*Work instruction*. Every line of the material must be written out again unchanged.

===== Records shown =====

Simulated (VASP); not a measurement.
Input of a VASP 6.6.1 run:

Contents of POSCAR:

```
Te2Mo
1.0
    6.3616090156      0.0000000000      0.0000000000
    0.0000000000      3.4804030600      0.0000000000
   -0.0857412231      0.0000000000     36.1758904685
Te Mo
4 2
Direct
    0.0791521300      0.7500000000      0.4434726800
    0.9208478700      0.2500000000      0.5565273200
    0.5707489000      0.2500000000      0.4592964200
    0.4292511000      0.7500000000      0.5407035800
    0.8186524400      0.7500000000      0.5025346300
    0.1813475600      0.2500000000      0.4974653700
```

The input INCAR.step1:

=====

*Response*.
Simulated (VASP); not a measurement.
Input of a VASP 6.6.1 run:

Contents of POSCAR:

```
Te2Mo
1.0
    6.3616090156      0.0000000000      0.0000000000
    0.0000000000      3.4804030600      0.0000000000
   -0.0857412231      0.0000000000     36.1758904685
Te Mo
4 2
Direct
    0.0791521300      0.7500000000      0.4434726800
    0.9208478700      0.2500000000      0.5565273200
    0.5707489000      0.2500000000      0.4592964200
    0.4292511000      0.7500000000      0.5407035800
    0.8186524400      0.7500000000      0.5025346300
    0.1813475600      0.2500000000      0.4974653700
```

The input INCAR.step1:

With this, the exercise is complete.